> _Exercise_
After locating the line that contains "# Co2Si with" in the data below, set down exactly that line and each one after it through the line that contains "VASP 6.6.1; LDA, spin-polarised", and nothing more.

-.-.-
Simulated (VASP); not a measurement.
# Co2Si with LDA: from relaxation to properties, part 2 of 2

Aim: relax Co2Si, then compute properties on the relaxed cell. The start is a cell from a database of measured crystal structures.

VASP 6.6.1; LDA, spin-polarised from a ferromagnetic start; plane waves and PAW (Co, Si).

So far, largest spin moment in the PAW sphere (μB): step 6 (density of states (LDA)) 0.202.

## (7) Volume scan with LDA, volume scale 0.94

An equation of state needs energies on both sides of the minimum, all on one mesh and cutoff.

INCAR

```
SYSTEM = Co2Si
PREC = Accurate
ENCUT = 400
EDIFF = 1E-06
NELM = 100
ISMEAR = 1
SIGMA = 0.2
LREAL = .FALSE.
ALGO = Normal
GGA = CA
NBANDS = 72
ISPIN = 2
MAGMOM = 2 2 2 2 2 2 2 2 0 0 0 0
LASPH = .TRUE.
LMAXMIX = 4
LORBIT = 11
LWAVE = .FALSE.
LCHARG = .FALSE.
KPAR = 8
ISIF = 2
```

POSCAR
-.-.-

> _Response box_
# Co2Si with LDA: from relaxation to properties, part 2 of 2

Aim: relax Co2Si, then compute properties on the relaxed cell. The start is a cell from a database of measured crystal structures.

VASP 6.6.1; LDA, spin-polarised from a ferromagnetic start; plane waves and PAW (Co, Si).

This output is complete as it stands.